[[ EXTRACTED RECORDS open ]]

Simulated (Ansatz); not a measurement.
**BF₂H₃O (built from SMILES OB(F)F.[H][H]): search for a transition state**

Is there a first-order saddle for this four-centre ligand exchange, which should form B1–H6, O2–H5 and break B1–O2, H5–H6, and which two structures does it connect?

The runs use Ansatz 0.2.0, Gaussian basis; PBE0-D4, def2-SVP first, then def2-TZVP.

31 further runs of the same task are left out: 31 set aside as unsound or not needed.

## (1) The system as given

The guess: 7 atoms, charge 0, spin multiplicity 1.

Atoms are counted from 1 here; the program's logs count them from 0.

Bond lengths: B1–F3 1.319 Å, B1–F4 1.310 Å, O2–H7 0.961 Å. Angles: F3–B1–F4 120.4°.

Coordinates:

[[ EXTRACTED RECORDS closed ]]

Your answer must be the lines above, unchanged, from the first one through the line that holds "Bond lengths: B1–F3", inclusive, and no others.

Simulated (Ansatz); not a measurement.
**BF₂H₃O (built from SMILES OB(F)F.[H][H]): search for a transition state**

Is there a first-order saddle for this four-centre ligand exchange, which should form B1–H6, O2–H5 and break B1–O2, H5–H6, and which two structures does it connect?

The runs use Ansatz 0.2.0, Gaussian basis; PBE0-D4, def2-SVP first, then def2-TZVP.

31 further runs of the same task are left out: 31 set aside as unsound or not needed.

## (1) The system as given

The guess: 7 atoms, charge 0, spin multiplicity 1.

Atoms are counted from 1 here; the program's logs count them from 0.

Bond lengths: B1–F3 1.319 Å, B1–F4 1.310 Å, O2–H7 0.961 Å. Angles: F3–B1–F4 120.4°.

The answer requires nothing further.